(Supplied material Opens)
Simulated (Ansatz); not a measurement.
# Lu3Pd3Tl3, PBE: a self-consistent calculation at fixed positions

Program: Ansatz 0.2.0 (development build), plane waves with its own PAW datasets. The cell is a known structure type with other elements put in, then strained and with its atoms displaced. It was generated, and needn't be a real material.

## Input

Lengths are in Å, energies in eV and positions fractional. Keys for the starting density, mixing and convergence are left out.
(Supplied material Closes)

**Assigned task**
Please write out the entries above in full, exactly as they read.

**Exercise solution**
Simulated (Ansatz); not a measurement.
# Lu3Pd3Tl3, PBE: a self-consistent calculation at fixed positions

Program: Ansatz 0.2.0 (development build), plane waves with its own PAW datasets. The cell is a known structure type with other elements put in, then strained and with its atoms displaced. It was generated, and needn't be a real material.

## Input

Lengths are in Å, energies in eV and positions fractional. Keys for the starting density, mixing and convergence are left out.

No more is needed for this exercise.